- STORED DATA:
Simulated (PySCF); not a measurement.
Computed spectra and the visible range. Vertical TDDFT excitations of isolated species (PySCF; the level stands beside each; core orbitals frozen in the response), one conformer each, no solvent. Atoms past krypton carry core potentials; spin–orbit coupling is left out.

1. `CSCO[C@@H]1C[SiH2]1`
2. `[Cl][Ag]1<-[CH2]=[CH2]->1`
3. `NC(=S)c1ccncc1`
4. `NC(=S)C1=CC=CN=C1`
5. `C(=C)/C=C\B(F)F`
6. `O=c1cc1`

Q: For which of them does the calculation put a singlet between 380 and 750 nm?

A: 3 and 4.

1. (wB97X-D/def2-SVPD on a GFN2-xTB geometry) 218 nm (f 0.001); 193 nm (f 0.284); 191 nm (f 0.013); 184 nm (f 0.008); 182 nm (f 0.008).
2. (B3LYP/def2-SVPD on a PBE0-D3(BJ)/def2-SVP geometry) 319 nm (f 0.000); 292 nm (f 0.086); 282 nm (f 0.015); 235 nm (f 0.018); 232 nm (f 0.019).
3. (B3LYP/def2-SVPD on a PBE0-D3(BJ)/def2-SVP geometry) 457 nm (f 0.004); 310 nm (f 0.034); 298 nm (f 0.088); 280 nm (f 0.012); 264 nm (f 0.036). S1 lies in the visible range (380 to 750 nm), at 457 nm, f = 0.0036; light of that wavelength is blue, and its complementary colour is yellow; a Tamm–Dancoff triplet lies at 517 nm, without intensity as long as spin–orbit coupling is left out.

- EXERCISE: Your task is to set down again, exactly, every line from the beginning of the listing through the line with "2. (B3LYP/def2-SVPD on".

- EXERCISE ANSWER:
Simulated (PySCF); not a measurement.
Computed spectra and the visible range. Vertical TDDFT excitations of isolated species (PySCF; the level stands beside each; core orbitals frozen in the response), one conformer each, no solvent. Atoms past krypton carry core potentials; spin–orbit coupling is left out.

1. `CSCO[C@@H]1C[SiH2]1`
2. `[Cl][Ag]1<-[CH2]=[CH2]->1`
3. `NC(=S)c1ccncc1`
4. `NC(=S)C1=CC=CN=C1`
5. `C(=C)/C=C\B(F)F`
6. `O=c1cc1`

Q: For which of them does the calculation put a singlet between 380 and 750 nm?

A: 3 and 4.

1. (wB97X-D/def2-SVPD on a GFN2-xTB geometry) 218 nm (f 0.001); 193 nm (f 0.284); 191 nm (f 0.013); 184 nm (f 0.008); 182 nm (f 0.008).
2. (B3LYP/def2-SVPD on a PBE0-D3(BJ)/def2-SVP geometry) 319 nm (f 0.000); 292 nm (f 0.086); 282 nm (f 0.015); 235 nm (f 0.018); 232 nm (f 0.019).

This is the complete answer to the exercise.